## Work task
The records follow. Print, word for word, the first line through the "### What does the change do to HOMO and LUMO?" line.

## Entries provided
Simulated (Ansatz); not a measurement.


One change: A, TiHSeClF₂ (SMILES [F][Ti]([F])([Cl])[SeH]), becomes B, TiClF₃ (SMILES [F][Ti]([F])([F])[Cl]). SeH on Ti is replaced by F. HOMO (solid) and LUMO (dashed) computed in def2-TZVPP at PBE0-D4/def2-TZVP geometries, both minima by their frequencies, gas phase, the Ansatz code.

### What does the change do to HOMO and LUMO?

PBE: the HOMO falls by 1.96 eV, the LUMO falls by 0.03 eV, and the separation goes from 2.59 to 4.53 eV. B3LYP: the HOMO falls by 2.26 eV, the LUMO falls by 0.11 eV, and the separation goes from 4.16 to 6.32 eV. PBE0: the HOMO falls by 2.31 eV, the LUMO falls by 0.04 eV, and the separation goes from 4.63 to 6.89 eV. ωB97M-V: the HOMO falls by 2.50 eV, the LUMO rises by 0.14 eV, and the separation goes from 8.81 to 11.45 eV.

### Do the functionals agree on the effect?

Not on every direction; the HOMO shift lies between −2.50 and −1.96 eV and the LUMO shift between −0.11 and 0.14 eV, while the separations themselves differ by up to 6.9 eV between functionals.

## Written answer
Simulated (Ansatz); not a measurement.


One change: A, TiHSeClF₂ (SMILES [F][Ti]([F])([Cl])[SeH]), becomes B, TiClF₃ (SMILES [F][Ti]([F])([F])[Cl]). SeH on Ti is replaced by F. HOMO (solid) and LUMO (dashed) computed in def2-TZVPP at PBE0-D4/def2-TZVP geometries, both minima by their frequencies, gas phase, the Ansatz code.

### What does the change do to HOMO and LUMO?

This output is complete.